## Exercise
Your output should be the full listing, unchanged.

## Dataset excerpts
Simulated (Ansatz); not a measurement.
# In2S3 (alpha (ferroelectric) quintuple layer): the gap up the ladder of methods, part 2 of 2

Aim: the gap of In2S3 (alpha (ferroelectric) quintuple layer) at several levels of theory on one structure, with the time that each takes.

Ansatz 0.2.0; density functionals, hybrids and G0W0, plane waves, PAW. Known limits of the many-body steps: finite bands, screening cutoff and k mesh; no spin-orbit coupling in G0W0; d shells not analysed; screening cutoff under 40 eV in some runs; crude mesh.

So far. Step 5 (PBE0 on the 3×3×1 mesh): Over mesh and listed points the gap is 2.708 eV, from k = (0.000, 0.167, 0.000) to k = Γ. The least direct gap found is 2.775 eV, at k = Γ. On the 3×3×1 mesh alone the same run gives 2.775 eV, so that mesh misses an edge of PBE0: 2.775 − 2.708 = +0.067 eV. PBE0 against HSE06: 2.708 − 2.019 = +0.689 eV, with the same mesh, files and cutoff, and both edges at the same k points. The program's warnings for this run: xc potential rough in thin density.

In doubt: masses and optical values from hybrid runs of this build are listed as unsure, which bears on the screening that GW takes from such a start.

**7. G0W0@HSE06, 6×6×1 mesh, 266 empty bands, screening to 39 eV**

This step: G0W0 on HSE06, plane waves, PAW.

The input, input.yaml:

## Response box
Simulated (Ansatz); not a measurement.
# In2S3 (alpha (ferroelectric) quintuple layer): the gap up the ladder of methods, part 2 of 2

Aim: the gap of In2S3 (alpha (ferroelectric) quintuple layer) at several levels of theory on one structure, with the time that each takes.

Ansatz 0.2.0; density functionals, hybrids and G0W0, plane waves, PAW. Known limits of the many-body steps: finite bands, screening cutoff and k mesh; no spin-orbit coupling in G0W0; d shells not analysed; screening cutoff under 40 eV in some runs; crude mesh.

So far. Step 5 (PBE0 on the 3×3×1 mesh): Over mesh and listed points the gap is 2.708 eV, from k = (0.000, 0.167, 0.000) to k = Γ. The least direct gap found is 2.775 eV, at k = Γ. On the 3×3×1 mesh alone the same run gives 2.775 eV, so that mesh misses an edge of PBE0: 2.775 − 2.708 = +0.067 eV. PBE0 against HSE06: 2.708 − 2.019 = +0.689 eV, with the same mesh, files and cutoff, and both edges at the same k points. The program's warnings for this run: xc potential rough in thin density.

In doubt: masses and optical values from hybrid runs of this build are listed as unsure, which bears on the screening that GW takes from such a start.

**7. G0W0@HSE06, 6×6×1 mesh, 266 empty bands, screening to 39 eV**

This step: G0W0 on HSE06, plane waves, PAW.

The input, input.yaml:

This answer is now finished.